= Beginning of Section =

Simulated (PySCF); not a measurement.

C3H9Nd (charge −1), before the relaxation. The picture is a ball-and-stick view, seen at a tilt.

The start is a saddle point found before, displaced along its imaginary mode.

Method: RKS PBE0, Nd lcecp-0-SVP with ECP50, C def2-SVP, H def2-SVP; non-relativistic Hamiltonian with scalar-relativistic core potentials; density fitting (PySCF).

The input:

= End of Section =

--- Action item ---
Give an exact copy of all the material above.

--- Answer section ---
Simulated (PySCF); not a measurement.

C3H9Nd (charge −1), before the relaxation. The picture is a ball-and-stick view, seen at a tilt.

The start is a saddle point found before, displaced along its imaginary mode.

Method: RKS PBE0, Nd lcecp-0-SVP with ECP50, C def2-SVP, H def2-SVP; non-relativistic Hamiltonian with scalar-relativistic core potentials; density fitting (PySCF).

The input:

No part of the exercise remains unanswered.